Could you return every record below without changing a word?

-------- Input data --------

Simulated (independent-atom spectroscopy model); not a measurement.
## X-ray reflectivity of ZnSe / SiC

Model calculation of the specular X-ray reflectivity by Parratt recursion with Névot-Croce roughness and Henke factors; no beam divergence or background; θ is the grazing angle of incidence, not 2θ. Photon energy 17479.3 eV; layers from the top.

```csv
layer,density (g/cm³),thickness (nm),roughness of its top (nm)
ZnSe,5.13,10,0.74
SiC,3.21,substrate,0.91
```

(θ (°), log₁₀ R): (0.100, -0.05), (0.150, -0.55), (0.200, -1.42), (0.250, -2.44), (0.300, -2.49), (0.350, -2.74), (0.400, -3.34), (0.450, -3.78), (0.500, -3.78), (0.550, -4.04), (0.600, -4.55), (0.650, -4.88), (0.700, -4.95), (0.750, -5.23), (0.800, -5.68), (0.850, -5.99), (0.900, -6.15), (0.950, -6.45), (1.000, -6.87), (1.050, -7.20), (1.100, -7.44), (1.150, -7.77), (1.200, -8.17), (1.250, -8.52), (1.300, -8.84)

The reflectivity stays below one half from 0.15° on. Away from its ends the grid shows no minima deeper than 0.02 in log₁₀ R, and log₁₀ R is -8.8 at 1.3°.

--------

:: Exercise result ::
Simulated (independent-atom spectroscopy model); not a measurement.
## X-ray reflectivity of ZnSe / SiC

Model calculation of the specular X-ray reflectivity by Parratt recursion with Névot-Croce roughness and Henke factors; no beam divergence or background; θ is the grazing angle of incidence, not 2θ. Photon energy 17479.3 eV; layers from the top.

```csv
layer,density (g/cm³),thickness (nm),roughness of its top (nm)
ZnSe,5.13,10,0.74
SiC,3.21,substrate,0.91
```

(θ (°), log₁₀ R): (0.100, -0.05), (0.150, -0.55), (0.200, -1.42), (0.250, -2.44), (0.300, -2.49), (0.350, -2.74), (0.400, -3.34), (0.450, -3.78), (0.500, -3.78), (0.550, -4.04), (0.600, -4.55), (0.650, -4.88), (0.700, -4.95), (0.750, -5.23), (0.800, -5.68), (0.850, -5.99), (0.900, -6.15), (0.950, -6.45), (1.000, -6.87), (1.050, -7.20), (1.100, -7.44), (1.150, -7.77), (1.200, -8.17), (1.250, -8.52), (1.300, -8.84)

The reflectivity stays below one half from 0.15° on. Away from its ends the grid shows no minima deeper than 0.02 in log₁₀ R, and log₁₀ R is -8.8 at 1.3°.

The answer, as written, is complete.